==*==

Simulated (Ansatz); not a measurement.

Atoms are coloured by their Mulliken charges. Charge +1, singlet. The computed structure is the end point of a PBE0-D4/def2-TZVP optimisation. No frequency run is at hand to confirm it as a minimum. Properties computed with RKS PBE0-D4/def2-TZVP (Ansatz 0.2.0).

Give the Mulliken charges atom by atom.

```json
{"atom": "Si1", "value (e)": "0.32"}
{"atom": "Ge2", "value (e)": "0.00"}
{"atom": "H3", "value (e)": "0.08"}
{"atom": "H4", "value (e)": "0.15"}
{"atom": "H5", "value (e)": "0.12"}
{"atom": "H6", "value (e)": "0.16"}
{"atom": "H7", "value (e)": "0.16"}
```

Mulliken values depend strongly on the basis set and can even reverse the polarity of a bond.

==*==

• **Activity**: Output should match, line for line, the stretch of the material above from the line holding "Atoms are coloured" through the line holding "Give the Mulliken charges atom by atom.".

• **Worked solution**:
Atoms are coloured by their Mulliken charges. Charge +1, singlet. The computed structure is the end point of a PBE0-D4/def2-TZVP optimisation. No frequency run is at hand to confirm it as a minimum. Properties computed with RKS PBE0-D4/def2-TZVP (Ansatz 0.2.0).

Give the Mulliken charges atom by atom.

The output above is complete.